> **ACTIVITY**
Every record that follows should be output exactly as it is given.

> **DATA SECTION**
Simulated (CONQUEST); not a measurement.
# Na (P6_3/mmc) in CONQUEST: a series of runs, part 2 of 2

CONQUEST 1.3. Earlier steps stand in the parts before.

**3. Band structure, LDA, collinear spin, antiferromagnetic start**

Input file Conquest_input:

> **REPLY**
Simulated (CONQUEST); not a measurement.
# Na (P6_3/mmc) in CONQUEST: a series of runs, part 2 of 2

CONQUEST 1.3. Earlier steps stand in the parts before.

**3. Band structure, LDA, collinear spin, antiferromagnetic start**

Input file Conquest_input:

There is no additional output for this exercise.